==================================================

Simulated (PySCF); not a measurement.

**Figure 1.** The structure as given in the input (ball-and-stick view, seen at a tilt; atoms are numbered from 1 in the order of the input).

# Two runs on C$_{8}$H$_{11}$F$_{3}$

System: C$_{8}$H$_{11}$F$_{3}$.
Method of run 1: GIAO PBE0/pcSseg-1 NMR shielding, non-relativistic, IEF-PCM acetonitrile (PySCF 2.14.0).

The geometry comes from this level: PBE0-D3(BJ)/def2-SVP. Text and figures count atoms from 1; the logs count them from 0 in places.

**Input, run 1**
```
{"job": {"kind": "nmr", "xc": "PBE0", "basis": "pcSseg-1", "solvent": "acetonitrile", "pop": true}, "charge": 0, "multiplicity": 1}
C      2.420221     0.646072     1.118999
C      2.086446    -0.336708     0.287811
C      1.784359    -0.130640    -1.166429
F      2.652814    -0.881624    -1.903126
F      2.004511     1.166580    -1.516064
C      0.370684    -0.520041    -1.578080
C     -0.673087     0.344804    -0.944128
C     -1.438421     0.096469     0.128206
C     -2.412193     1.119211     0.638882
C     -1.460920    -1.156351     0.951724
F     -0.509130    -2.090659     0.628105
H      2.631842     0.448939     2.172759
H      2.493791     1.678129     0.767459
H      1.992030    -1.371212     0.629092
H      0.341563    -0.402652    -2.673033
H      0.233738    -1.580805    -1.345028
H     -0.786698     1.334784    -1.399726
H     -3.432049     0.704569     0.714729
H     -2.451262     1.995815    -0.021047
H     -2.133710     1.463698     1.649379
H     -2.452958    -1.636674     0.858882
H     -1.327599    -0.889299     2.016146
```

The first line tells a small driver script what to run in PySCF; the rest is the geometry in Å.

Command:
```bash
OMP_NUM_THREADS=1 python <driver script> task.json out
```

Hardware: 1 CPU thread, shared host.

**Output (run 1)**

==================================================

▶ _REQUIREMENT_: With the first line of the material as the start and the line containing "Hardware: 1 CPU thread, shared host." as the end, repeat that span exactly and add nothing.

▶ _ANSWER BOX_:
Simulated (PySCF); not a measurement.

**Figure 1.** The structure as given in the input (ball-and-stick view, seen at a tilt; atoms are numbered from 1 in the order of the input).

# Two runs on C$_{8}$H$_{11}$F$_{3}$

System: C$_{8}$H$_{11}$F$_{3}$.
Method of run 1: GIAO PBE0/pcSseg-1 NMR shielding, non-relativistic, IEF-PCM acetonitrile (PySCF 2.14.0).

The geometry comes from this level: PBE0-D3(BJ)/def2-SVP. Text and figures count atoms from 1; the logs count them from 0 in places.

**Input, run 1**
```
{"job": {"kind": "nmr", "xc": "PBE0", "basis": "pcSseg-1", "solvent": "acetonitrile", "pop": true}, "charge": 0, "multiplicity": 1}
C      2.420221     0.646072     1.118999
C      2.086446    -0.336708     0.287811
C      1.784359    -0.130640    -1.166429
F      2.652814    -0.881624    -1.903126
F      2.004511     1.166580    -1.516064
C      0.370684    -0.520041    -1.578080
C     -0.673087     0.344804    -0.944128
C     -1.438421     0.096469     0.128206
C     -2.412193     1.119211     0.638882
C     -1.460920    -1.156351     0.951724
F     -0.509130    -2.090659     0.628105
H      2.631842     0.448939     2.172759
H      2.493791     1.678129     0.767459
H      1.992030    -1.371212     0.629092
H      0.341563    -0.402652    -2.673033
H      0.233738    -1.580805    -1.345028
H     -0.786698     1.334784    -1.399726
H     -3.432049     0.704569     0.714729
H     -2.451262     1.995815    -0.021047
H     -2.133710     1.463698     1.649379
H     -2.452958    -1.636674     0.858882
H     -1.327599    -0.889299     2.016146
```

The first line tells a small driver script what to run in PySCF; the rest is the geometry in Å.

Command:
```bash
OMP_NUM_THREADS=1 python <driver script> task.json out
```

Hardware: 1 CPU thread, shared host.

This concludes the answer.